* _Supplied records_:
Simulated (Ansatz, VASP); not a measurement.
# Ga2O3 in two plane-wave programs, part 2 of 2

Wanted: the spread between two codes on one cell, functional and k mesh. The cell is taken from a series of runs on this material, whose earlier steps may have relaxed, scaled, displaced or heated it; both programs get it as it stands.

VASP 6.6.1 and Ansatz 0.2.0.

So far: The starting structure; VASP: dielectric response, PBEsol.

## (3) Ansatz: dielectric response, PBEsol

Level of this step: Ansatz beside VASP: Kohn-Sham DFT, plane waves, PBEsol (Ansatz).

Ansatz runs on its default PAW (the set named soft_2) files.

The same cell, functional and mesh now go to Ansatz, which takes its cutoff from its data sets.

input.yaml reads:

* _Work order_: Write an exact transcription of every entry above.

* _Response box_:
Simulated (Ansatz, VASP); not a measurement.
# Ga2O3 in two plane-wave programs, part 2 of 2

Wanted: the spread between two codes on one cell, functional and k mesh. The cell is taken from a series of runs on this material, whose earlier steps may have relaxed, scaled, displaced or heated it; both programs get it as it stands.

VASP 6.6.1 and Ansatz 0.2.0.

So far: The starting structure; VASP: dielectric response, PBEsol.

## (3) Ansatz: dielectric response, PBEsol

Level of this step: Ansatz beside VASP: Kohn-Sham DFT, plane waves, PBEsol (Ansatz).

Ansatz runs on its default PAW (the set named soft_2) files.

The same cell, functional and mesh now go to Ansatz, which takes its cutoff from its data sets.

input.yaml reads:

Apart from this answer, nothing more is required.